────────────────────────────────────────

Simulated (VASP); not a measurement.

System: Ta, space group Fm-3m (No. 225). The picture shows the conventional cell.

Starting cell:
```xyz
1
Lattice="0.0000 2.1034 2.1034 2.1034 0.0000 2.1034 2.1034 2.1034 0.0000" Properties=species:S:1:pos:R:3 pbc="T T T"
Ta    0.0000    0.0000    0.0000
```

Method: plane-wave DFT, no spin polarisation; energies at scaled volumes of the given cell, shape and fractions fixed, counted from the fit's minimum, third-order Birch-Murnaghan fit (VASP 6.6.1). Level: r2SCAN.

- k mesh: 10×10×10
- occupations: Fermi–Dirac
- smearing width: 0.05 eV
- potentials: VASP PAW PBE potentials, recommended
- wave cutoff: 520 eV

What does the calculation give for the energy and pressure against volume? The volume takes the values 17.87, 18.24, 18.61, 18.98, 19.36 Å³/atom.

────────────────────────────────────────

▶ _ACTION ITEM_
Quote the records above exactly, from the first line through the line containing "- wave cutoff: 520 eV", and nothing more.

▶ _EXERCISE ANSWER_
Simulated (VASP); not a measurement.

System: Ta, space group Fm-3m (No. 225). The picture shows the conventional cell.

Starting cell:
```xyz
1
Lattice="0.0000 2.1034 2.1034 2.1034 0.0000 2.1034 2.1034 2.1034 0.0000" Properties=species:S:1:pos:R:3 pbc="T T T"
Ta    0.0000    0.0000    0.0000
```

Method: plane-wave DFT, no spin polarisation; energies at scaled volumes of the given cell, shape and fractions fixed, counted from the fit's minimum, third-order Birch-Murnaghan fit (VASP 6.6.1). Level: r2SCAN.

- k mesh: 10×10×10
- occupations: Fermi–Dirac
- smearing width: 0.05 eV
- potentials: VASP PAW PBE potentials, recommended
- wave cutoff: 520 eV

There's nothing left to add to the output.